STORED DATA section start

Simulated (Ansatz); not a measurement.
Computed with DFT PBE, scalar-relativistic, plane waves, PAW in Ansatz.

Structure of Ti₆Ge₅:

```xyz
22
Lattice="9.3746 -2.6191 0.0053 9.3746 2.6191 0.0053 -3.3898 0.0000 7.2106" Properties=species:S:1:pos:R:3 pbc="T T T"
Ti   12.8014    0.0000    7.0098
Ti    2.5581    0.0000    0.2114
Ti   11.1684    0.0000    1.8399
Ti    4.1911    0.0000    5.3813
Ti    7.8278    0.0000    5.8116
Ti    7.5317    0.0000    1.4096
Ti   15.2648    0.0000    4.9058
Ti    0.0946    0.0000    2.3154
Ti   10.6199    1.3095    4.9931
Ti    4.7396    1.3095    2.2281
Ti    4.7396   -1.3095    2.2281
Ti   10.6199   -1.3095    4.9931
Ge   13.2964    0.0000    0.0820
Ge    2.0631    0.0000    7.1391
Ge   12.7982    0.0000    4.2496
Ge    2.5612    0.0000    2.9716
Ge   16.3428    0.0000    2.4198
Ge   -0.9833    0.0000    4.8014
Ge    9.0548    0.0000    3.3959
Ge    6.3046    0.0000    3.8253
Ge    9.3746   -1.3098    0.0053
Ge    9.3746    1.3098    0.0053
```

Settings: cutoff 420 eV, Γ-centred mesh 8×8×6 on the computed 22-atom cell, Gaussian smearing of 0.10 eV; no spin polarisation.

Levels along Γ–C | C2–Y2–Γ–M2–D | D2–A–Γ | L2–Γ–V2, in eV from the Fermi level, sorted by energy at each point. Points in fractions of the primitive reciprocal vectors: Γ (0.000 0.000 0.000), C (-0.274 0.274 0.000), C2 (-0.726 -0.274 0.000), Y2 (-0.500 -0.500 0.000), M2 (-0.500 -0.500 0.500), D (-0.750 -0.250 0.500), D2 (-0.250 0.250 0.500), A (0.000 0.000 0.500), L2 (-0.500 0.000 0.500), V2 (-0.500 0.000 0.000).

STORED DATA section end

▶ WORK REQUEST: Reproduce exactly, please, only the lines from the start of the data above to the line that contains "Settings: cutoff 420", with both ends kept.

▶ TASK ANSWER:
Simulated (Ansatz); not a measurement.
Computed with DFT PBE, scalar-relativistic, plane waves, PAW in Ansatz.

Structure of Ti₆Ge₅:

```xyz
22
Lattice="9.3746 -2.6191 0.0053 9.3746 2.6191 0.0053 -3.3898 0.0000 7.2106" Properties=species:S:1:pos:R:3 pbc="T T T"
Ti   12.8014    0.0000    7.0098
Ti    2.5581    0.0000    0.2114
Ti   11.1684    0.0000    1.8399
Ti    4.1911    0.0000    5.3813
Ti    7.8278    0.0000    5.8116
Ti    7.5317    0.0000    1.4096
Ti   15.2648    0.0000    4.9058
Ti    0.0946    0.0000    2.3154
Ti   10.6199    1.3095    4.9931
Ti    4.7396    1.3095    2.2281
Ti    4.7396   -1.3095    2.2281
Ti   10.6199   -1.3095    4.9931
Ge   13.2964    0.0000    0.0820
Ge    2.0631    0.0000    7.1391
Ge   12.7982    0.0000    4.2496
Ge    2.5612    0.0000    2.9716
Ge   16.3428    0.0000    2.4198
Ge   -0.9833    0.0000    4.8014
Ge    9.0548    0.0000    3.3959
Ge    6.3046    0.0000    3.8253
Ge    9.3746   -1.3098    0.0053
Ge    9.3746    1.3098    0.0053
```

Settings: cutoff 420 eV, Γ-centred mesh 8×8×6 on the computed 22-atom cell, Gaussian smearing of 0.10 eV; no spin polarisation.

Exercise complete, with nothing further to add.